> [SUPPLIED ENTRIES]
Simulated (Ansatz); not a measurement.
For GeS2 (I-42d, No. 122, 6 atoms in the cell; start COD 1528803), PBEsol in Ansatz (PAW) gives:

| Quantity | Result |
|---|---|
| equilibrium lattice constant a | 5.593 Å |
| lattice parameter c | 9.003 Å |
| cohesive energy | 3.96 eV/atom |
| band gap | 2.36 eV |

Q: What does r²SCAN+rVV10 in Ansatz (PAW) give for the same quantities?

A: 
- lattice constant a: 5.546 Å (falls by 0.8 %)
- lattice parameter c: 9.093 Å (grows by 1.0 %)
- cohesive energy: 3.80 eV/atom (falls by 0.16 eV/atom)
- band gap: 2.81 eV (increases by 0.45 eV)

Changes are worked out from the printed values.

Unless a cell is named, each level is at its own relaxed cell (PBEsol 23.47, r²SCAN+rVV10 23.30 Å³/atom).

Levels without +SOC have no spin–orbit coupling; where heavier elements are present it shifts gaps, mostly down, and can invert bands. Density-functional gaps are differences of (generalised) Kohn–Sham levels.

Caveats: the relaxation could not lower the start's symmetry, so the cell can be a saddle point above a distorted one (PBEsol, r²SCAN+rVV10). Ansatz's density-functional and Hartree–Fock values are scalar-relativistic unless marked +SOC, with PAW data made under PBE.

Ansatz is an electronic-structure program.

> [EXERCISE]
Return exactly the leading lines of the listing, stopping after the line in which "Changes are worked" occurs.

> [WRITTEN REPLY]
Simulated (Ansatz); not a measurement.
For GeS2 (I-42d, No. 122, 6 atoms in the cell; start COD 1528803), PBEsol in Ansatz (PAW) gives:

| Quantity | Result |
|---|---|
| equilibrium lattice constant a | 5.593 Å |
| lattice parameter c | 9.003 Å |
| cohesive energy | 3.96 eV/atom |
| band gap | 2.36 eV |

Q: What does r²SCAN+rVV10 in Ansatz (PAW) give for the same quantities?

A: 
- lattice constant a: 5.546 Å (falls by 0.8 %)
- lattice parameter c: 9.093 Å (grows by 1.0 %)
- cohesive energy: 3.80 eV/atom (falls by 0.16 eV/atom)
- band gap: 2.81 eV (increases by 0.45 eV)

Changes are worked out from the printed values.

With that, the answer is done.